* [Exercise]: Output every entry exactly as written.

* [Supplied entries]:
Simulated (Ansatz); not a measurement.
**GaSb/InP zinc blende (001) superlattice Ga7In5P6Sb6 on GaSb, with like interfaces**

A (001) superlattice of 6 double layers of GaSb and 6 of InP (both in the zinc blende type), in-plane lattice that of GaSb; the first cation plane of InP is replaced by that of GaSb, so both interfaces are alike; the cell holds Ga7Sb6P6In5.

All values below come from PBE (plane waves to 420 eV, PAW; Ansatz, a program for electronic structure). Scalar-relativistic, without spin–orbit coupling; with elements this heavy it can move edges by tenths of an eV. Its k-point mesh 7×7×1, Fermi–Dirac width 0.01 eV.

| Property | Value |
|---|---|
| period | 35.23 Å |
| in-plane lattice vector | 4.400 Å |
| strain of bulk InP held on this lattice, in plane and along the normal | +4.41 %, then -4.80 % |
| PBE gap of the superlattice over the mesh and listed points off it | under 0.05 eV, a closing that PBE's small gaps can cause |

* [Task output]:
Simulated (Ansatz); not a measurement.
**GaSb/InP zinc blende (001) superlattice Ga7In5P6Sb6 on GaSb, with like interfaces**

A (001) superlattice of 6 double layers of GaSb and 6 of InP (both in the zinc blende type), in-plane lattice that of GaSb; the first cation plane of InP is replaced by that of GaSb, so both interfaces are alike; the cell holds Ga7Sb6P6In5.

All values below come from PBE (plane waves to 420 eV, PAW; Ansatz, a program for electronic structure). Scalar-relativistic, without spin–orbit coupling; with elements this heavy it can move edges by tenths of an eV. Its k-point mesh 7×7×1, Fermi–Dirac width 0.01 eV.

| Property | Value |
|---|---|
| period | 35.23 Å |
| in-plane lattice vector | 4.400 Å |
| strain of bulk InP held on this lattice, in plane and along the normal | +4.41 %, then -4.80 % |
| PBE gap of the superlattice over the mesh and listed points off it | under 0.05 eV, a closing that PBE's small gaps can cause |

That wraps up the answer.